Restate, word for word, the lines from the opening line of the data through the line containing "### Step 2. Energy and gradient at IPEA1-xTB", both included, and nothing else.

=== Begin Enclosure ===
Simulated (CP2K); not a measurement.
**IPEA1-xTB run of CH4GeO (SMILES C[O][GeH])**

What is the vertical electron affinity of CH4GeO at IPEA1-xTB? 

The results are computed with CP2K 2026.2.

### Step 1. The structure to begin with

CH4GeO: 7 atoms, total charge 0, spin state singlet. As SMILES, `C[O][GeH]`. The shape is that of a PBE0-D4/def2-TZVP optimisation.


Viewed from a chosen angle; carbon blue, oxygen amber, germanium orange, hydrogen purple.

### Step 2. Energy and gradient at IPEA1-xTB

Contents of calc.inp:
=== End Enclosure ===

PROBLEM SOLUTION —
Simulated (CP2K); not a measurement.
**IPEA1-xTB run of CH4GeO (SMILES C[O][GeH])**

What is the vertical electron affinity of CH4GeO at IPEA1-xTB? 

The results are computed with CP2K 2026.2.

### Step 1. The structure to begin with

CH4GeO: 7 atoms, total charge 0, spin state singlet. As SMILES, `C[O][GeH]`. The shape is that of a PBE0-D4/def2-TZVP optimisation.


Viewed from a chosen angle; carbon blue, oxygen amber, germanium orange, hydrogen purple.

### Step 2. Energy and gradient at IPEA1-xTB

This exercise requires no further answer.